• [Assignment] Set down exactly the first line of the entries and every line after it, through the line with "Functional | PBE |".

• [Provided information]
═══
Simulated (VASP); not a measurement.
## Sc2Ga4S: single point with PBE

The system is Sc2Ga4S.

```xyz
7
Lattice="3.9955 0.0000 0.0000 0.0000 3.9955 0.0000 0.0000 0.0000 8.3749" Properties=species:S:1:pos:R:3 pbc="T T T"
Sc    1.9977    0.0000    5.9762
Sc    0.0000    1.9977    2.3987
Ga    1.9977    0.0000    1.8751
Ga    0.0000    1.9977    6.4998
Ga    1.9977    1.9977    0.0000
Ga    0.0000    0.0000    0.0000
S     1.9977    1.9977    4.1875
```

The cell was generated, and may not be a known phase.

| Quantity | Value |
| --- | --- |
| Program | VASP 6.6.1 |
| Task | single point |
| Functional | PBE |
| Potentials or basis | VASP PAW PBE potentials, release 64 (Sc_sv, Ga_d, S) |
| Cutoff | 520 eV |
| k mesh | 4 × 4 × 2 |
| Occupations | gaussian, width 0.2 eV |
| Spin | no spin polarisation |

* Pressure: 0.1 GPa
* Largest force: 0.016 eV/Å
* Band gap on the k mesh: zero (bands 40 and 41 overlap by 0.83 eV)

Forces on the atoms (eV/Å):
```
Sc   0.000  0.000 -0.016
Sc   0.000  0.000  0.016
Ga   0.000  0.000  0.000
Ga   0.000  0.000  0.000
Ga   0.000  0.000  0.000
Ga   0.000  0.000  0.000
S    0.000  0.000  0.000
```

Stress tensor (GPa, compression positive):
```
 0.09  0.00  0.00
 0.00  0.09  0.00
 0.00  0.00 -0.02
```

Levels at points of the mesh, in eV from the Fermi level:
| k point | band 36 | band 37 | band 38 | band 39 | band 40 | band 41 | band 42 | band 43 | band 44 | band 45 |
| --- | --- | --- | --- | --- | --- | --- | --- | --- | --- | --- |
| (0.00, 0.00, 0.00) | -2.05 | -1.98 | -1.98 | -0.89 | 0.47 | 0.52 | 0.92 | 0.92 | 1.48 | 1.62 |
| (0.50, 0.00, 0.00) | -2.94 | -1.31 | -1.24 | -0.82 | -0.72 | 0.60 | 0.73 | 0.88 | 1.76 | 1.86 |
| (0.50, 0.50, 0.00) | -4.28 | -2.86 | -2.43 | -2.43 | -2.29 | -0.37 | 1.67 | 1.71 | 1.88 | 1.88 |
═══

• [Answer box]
Simulated (VASP); not a measurement.
## Sc2Ga4S: single point with PBE

The system is Sc2Ga4S.

```xyz
7
Lattice="3.9955 0.0000 0.0000 0.0000 3.9955 0.0000 0.0000 0.0000 8.3749" Properties=species:S:1:pos:R:3 pbc="T T T"
Sc    1.9977    0.0000    5.9762
Sc    0.0000    1.9977    2.3987
Ga    1.9977    0.0000    1.8751
Ga    0.0000    1.9977    6.4998
Ga    1.9977    1.9977    0.0000
Ga    0.0000    0.0000    0.0000
S     1.9977    1.9977    4.1875
```

The cell was generated, and may not be a known phase.

| Quantity | Value |
| --- | --- |
| Program | VASP 6.6.1 |
| Task | single point |
| Functional | PBE |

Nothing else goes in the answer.